#### Work task:
Your response should be the complete data, transcribed exactly.

### Data listing ###

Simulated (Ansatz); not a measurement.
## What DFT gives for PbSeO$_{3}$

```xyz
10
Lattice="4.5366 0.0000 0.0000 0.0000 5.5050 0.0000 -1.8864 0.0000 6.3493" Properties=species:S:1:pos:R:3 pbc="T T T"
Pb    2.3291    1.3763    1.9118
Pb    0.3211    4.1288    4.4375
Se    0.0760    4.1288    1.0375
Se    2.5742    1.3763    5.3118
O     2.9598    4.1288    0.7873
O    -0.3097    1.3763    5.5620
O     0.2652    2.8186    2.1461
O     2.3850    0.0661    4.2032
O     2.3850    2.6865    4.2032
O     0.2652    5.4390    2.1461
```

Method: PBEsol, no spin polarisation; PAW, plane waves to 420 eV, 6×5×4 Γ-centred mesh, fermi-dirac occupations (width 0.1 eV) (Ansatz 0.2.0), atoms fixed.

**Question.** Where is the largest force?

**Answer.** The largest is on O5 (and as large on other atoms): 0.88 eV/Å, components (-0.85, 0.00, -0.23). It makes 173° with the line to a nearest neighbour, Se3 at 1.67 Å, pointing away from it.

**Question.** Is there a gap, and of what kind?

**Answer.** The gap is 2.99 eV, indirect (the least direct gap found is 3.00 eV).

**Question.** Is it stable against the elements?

###

#### Exercise answer:
Simulated (Ansatz); not a measurement.
## What DFT gives for PbSeO$_{3}$

```xyz
10
Lattice="4.5366 0.0000 0.0000 0.0000 5.5050 0.0000 -1.8864 0.0000 6.3493" Properties=species:S:1:pos:R:3 pbc="T T T"
Pb    2.3291    1.3763    1.9118
Pb    0.3211    4.1288    4.4375
Se    0.0760    4.1288    1.0375
Se    2.5742    1.3763    5.3118
O     2.9598    4.1288    0.7873
O    -0.3097    1.3763    5.5620
O     0.2652    2.8186    2.1461
O     2.3850    0.0661    4.2032
O     2.3850    2.6865    4.2032
O     0.2652    5.4390    2.1461
```

Method: PBEsol, no spin polarisation; PAW, plane waves to 420 eV, 6×5×4 Γ-centred mesh, fermi-dirac occupations (width 0.1 eV) (Ansatz 0.2.0), atoms fixed.

**Question.** Where is the largest force?

**Answer.** The largest is on O5 (and as large on other atoms): 0.88 eV/Å, components (-0.85, 0.00, -0.23). It makes 173° with the line to a nearest neighbour, Se3 at 1.67 Å, pointing away from it.

**Question.** Is there a gap, and of what kind?

**Answer.** The gap is 2.99 eV, indirect (the least direct gap found is 3.00 eV).

**Question.** Is it stable against the elements?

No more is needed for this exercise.